EXERCISE
Return exactly the listing's lines, from its first line to the line holding "1. Panel (1).", ends included.

|---|
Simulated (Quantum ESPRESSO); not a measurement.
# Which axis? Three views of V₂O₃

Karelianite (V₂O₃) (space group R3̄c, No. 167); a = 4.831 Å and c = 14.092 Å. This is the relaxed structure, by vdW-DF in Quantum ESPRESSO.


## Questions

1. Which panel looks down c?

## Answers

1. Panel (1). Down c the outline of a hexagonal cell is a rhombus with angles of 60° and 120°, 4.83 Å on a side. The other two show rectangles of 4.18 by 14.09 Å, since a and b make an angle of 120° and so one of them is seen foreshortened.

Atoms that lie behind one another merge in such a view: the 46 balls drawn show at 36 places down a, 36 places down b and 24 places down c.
|---|

EXERCISE RESPONSE
Simulated (Quantum ESPRESSO); not a measurement.
# Which axis? Three views of V₂O₃

Karelianite (V₂O₃) (space group R3̄c, No. 167); a = 4.831 Å and c = 14.092 Å. This is the relaxed structure, by vdW-DF in Quantum ESPRESSO.


## Questions

1. Which panel looks down c?

## Answers

1. Panel (1). Down c the outline of a hexagonal cell is a rhombus with angles of 60° and 120°, 4.83 Å on a side. The other two show rectangles of 4.18 by 14.09 Å, since a and b make an angle of 120° and so one of them is seen foreshortened.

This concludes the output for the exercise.